» **Task item**: Nothing should be omitted: restate the full listing word for word.

» **Source data**:
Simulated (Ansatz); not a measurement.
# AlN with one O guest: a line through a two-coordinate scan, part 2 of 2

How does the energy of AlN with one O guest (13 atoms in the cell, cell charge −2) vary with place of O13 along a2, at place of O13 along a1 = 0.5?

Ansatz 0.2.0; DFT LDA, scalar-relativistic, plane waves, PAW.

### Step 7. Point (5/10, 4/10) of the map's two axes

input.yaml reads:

» **Exercise solution**:
Simulated (Ansatz); not a measurement.
# AlN with one O guest: a line through a two-coordinate scan, part 2 of 2

How does the energy of AlN with one O guest (13 atoms in the cell, cell charge −2) vary with place of O13 along a2, at place of O13 along a1 = 0.5?

Ansatz 0.2.0; DFT LDA, scalar-relativistic, plane waves, PAW.

### Step 7. Point (5/10, 4/10) of the map's two axes

input.yaml reads:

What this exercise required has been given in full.